RECORD EXTRACTS:
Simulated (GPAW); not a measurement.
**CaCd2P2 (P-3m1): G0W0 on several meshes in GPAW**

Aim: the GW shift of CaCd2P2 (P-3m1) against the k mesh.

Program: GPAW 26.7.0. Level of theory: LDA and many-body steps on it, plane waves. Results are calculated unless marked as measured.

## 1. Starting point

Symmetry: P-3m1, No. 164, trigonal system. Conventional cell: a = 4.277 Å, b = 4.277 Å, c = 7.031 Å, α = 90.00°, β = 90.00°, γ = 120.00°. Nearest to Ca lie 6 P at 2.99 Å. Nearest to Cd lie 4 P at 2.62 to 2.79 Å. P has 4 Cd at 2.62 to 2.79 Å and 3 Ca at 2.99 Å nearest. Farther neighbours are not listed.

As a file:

ASSIGNED TASK: Quote every entry exactly.

EXERCISE SOLUTION:
Simulated (GPAW); not a measurement.
**CaCd2P2 (P-3m1): G0W0 on several meshes in GPAW**

Aim: the GW shift of CaCd2P2 (P-3m1) against the k mesh.

Program: GPAW 26.7.0. Level of theory: LDA and many-body steps on it, plane waves. Results are calculated unless marked as measured.

## 1. Starting point

Symmetry: P-3m1, No. 164, trigonal system. Conventional cell: a = 4.277 Å, b = 4.277 Å, c = 7.031 Å, α = 90.00°, β = 90.00°, γ = 120.00°. Nearest to Ca lie 6 P at 2.99 Å. Nearest to Cd lie 4 P at 2.62 to 2.79 Å. P has 4 Cd at 2.62 to 2.79 Å and 3 Ca at 2.99 Å nearest. Farther neighbours are not listed.

As a file:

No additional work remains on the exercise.